### Given records
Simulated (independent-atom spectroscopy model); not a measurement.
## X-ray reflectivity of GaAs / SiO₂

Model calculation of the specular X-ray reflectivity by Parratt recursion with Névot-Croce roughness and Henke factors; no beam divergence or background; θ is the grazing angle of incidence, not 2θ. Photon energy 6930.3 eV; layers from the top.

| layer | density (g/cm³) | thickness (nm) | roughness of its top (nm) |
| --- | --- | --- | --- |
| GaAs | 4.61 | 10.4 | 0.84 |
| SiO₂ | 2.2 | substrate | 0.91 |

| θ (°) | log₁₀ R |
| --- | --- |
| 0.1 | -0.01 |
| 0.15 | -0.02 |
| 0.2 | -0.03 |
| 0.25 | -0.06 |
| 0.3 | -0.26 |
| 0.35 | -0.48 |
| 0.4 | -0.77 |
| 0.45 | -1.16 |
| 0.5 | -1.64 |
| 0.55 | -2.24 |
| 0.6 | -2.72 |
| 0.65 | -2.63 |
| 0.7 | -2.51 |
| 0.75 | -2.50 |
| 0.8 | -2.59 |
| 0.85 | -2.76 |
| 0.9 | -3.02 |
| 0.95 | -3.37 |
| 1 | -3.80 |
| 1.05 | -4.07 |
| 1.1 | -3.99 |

### Requirement
What you need to do is retype all the entries exactly as written.

### Task solution
Simulated (independent-atom spectroscopy model); not a measurement.
## X-ray reflectivity of GaAs / SiO₂

Model calculation of the specular X-ray reflectivity by Parratt recursion with Névot-Croce roughness and Henke factors; no beam divergence or background; θ is the grazing angle of incidence, not 2θ. Photon energy 6930.3 eV; layers from the top.

| layer | density (g/cm³) | thickness (nm) | roughness of its top (nm) |
| --- | --- | --- | --- |
| GaAs | 4.61 | 10.4 | 0.84 |
| SiO₂ | 2.2 | substrate | 0.91 |

| θ (°) | log₁₀ R |
| --- | --- |
| 0.1 | -0.01 |
| 0.15 | -0.02 |
| 0.2 | -0.03 |
| 0.25 | -0.06 |
| 0.3 | -0.26 |
| 0.35 | -0.48 |
| 0.4 | -0.77 |
| 0.45 | -1.16 |
| 0.5 | -1.64 |
| 0.55 | -2.24 |
| 0.6 | -2.72 |
| 0.65 | -2.63 |
| 0.7 | -2.51 |
| 0.75 | -2.50 |
| 0.8 | -2.59 |
| 0.85 | -2.76 |
| 0.9 | -3.02 |
| 0.95 | -3.37 |
| 1 | -3.80 |
| 1.05 | -4.07 |
| 1.1 | -3.99 |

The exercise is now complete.